Work order ▸ Your job is to restate each entry word for word.

-*-
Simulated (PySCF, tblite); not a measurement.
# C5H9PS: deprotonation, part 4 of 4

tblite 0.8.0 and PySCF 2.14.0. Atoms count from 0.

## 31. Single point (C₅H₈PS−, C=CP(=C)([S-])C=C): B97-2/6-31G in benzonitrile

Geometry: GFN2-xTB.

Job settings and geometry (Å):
-*-

Your response ▸
Simulated (PySCF, tblite); not a measurement.
# C5H9PS: deprotonation, part 4 of 4

tblite 0.8.0 and PySCF 2.14.0. Atoms count from 0.

## 31. Single point (C₅H₈PS−, C=CP(=C)([S-])C=C): B97-2/6-31G in benzonitrile

Geometry: GFN2-xTB.

Job settings and geometry (Å):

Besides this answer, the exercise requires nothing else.